** Records supplied follows **

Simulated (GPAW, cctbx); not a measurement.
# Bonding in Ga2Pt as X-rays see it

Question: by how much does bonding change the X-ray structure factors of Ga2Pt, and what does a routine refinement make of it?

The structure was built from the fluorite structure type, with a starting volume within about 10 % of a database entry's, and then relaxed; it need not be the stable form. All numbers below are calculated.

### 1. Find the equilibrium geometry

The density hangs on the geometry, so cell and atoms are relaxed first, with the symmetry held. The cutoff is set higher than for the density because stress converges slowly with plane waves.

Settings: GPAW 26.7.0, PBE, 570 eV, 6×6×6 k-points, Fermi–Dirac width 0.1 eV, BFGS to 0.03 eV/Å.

** End of Records supplied **

#### Activity:
Every entry above needs to be duplicated exactly.

#### Your solution:
Simulated (GPAW, cctbx); not a measurement.
# Bonding in Ga2Pt as X-rays see it

Question: by how much does bonding change the X-ray structure factors of Ga2Pt, and what does a routine refinement make of it?

The structure was built from the fluorite structure type, with a starting volume within about 10 % of a database entry's, and then relaxed; it need not be the stable form. All numbers below are calculated.

### 1. Find the equilibrium geometry

The density hangs on the geometry, so cell and atoms are relaxed first, with the symmetry held. The cutoff is set higher than for the density because stress converges slowly with plane waves.

Settings: GPAW 26.7.0, PBE, 570 eV, 6×6×6 k-points, Fermi–Dirac width 0.1 eV, BFGS to 0.03 eV/Å.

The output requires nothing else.